The expected output is the complete listing, unchanged.

**Supplied records:**
──────────────────────────────

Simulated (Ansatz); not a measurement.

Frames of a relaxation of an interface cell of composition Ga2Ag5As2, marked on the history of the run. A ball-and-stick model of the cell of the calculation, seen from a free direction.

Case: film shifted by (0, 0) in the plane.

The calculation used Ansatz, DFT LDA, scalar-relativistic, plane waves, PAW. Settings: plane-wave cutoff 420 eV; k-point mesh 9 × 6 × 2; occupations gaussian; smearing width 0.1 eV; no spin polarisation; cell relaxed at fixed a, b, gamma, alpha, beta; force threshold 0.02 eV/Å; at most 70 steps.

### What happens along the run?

──────────────────────────────

**Answer area:**
Simulated (Ansatz); not a measurement.

Frames of a relaxation of an interface cell of composition Ga2Ag5As2, marked on the history of the run. A ball-and-stick model of the cell of the calculation, seen from a free direction.

Case: film shifted by (0, 0) in the plane.

The calculation used Ansatz, DFT LDA, scalar-relativistic, plane waves, PAW. Settings: plane-wave cutoff 420 eV; k-point mesh 9 × 6 × 2; occupations gaussian; smearing width 0.1 eV; no spin polarisation; cell relaxed at fixed a, b, gamma, alpha, beta; force threshold 0.02 eV/Å; at most 70 steps.

### What happens along the run?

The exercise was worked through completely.